▶ **DATA EXTRACT**
- - -

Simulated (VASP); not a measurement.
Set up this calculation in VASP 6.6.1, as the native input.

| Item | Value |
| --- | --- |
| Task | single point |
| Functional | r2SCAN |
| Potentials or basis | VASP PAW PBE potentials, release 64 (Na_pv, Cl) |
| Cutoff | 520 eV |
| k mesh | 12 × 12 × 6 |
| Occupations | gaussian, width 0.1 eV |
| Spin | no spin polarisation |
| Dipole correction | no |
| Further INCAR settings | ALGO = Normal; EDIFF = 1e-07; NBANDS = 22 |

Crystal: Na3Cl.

- - -

▶ **WORK ORDER**
Please print the data above exactly as it appears.

▶ **ANSWER BOX**
Simulated (VASP); not a measurement.
Set up this calculation in VASP 6.6.1, as the native input.

| Item | Value |
| --- | --- |
| Task | single point |
| Functional | r2SCAN |
| Potentials or basis | VASP PAW PBE potentials, release 64 (Na_pv, Cl) |
| Cutoff | 520 eV |
| k mesh | 12 × 12 × 6 |
| Occupations | gaussian, width 0.1 eV |
| Spin | no spin polarisation |
| Dipole correction | no |
| Further INCAR settings | ALGO = Normal; EDIFF = 1e-07; NBANDS = 22 |

Crystal: Na3Cl.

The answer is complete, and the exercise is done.